**Assignment:** Within the listing below, the lines to output run from the one containing "The pattern belongs" through the one containing "Space group Pm-3m"; copy them exactly and nothing else.

*** Source information Section Begins ***
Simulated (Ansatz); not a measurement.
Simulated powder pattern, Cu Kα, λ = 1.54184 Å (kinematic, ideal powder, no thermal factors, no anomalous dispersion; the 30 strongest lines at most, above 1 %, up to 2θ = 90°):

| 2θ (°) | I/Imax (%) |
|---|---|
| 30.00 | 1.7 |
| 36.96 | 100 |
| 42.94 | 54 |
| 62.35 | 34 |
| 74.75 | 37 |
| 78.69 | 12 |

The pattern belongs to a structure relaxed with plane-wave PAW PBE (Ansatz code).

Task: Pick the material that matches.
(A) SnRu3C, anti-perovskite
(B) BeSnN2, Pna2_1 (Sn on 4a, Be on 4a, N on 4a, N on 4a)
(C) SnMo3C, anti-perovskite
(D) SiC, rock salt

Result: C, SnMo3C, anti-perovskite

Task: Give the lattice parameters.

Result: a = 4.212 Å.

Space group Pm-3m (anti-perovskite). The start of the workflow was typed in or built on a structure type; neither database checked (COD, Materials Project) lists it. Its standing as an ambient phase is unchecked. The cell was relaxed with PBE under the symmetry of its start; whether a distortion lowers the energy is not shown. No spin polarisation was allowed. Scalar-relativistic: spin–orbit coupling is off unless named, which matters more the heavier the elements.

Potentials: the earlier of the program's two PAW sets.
*** Source information Section Ends ***

**Exercise output:**
The pattern belongs to a structure relaxed with plane-wave PAW PBE (Ansatz code).

Task: Pick the material that matches.
(A) SnRu3C, anti-perovskite
(B) BeSnN2, Pna2_1 (Sn on 4a, Be on 4a, N on 4a, N on 4a)
(C) SnMo3C, anti-perovskite
(D) SiC, rock salt

Result: C, SnMo3C, anti-perovskite

Task: Give the lattice parameters.

Result: a = 4.212 Å.

Space group Pm-3m (anti-perovskite). The start of the workflow was typed in or built on a structure type; neither database checked (COD, Materials Project) lists it. Its standing as an ambient phase is unchecked. The cell was relaxed with PBE under the symmetry of its start; whether a distortion lowers the energy is not shown. No spin polarisation was allowed. Scalar-relativistic: spin–orbit coupling is off unless named, which matters more the heavier the elements.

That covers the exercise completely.